_Requirement_.
Up to and including the line with "3 | 0.985 |", output the records exactly as they appear.

_Extracted records_.
-----
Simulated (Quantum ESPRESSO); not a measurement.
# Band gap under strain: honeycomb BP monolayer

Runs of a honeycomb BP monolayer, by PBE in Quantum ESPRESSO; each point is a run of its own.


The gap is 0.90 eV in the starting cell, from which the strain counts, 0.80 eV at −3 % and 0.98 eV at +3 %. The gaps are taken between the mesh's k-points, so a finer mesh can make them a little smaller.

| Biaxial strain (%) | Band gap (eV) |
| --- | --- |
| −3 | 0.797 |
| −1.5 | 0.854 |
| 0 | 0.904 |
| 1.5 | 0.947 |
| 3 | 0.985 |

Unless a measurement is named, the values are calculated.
-----

_Problem solution_.
Simulated (Quantum ESPRESSO); not a measurement.
# Band gap under strain: honeycomb BP monolayer

Runs of a honeycomb BP monolayer, by PBE in Quantum ESPRESSO; each point is a run of its own.


The gap is 0.90 eV in the starting cell, from which the strain counts, 0.80 eV at −3 % and 0.98 eV at +3 %. The gaps are taken between the mesh's k-points, so a finer mesh can make them a little smaller.

| Biaxial strain (%) | Band gap (eV) |
| --- | --- |
| −3 | 0.797 |
| −1.5 | 0.854 |
| 0 | 0.904 |
| 1.5 | 0.947 |
| 3 | 0.985 |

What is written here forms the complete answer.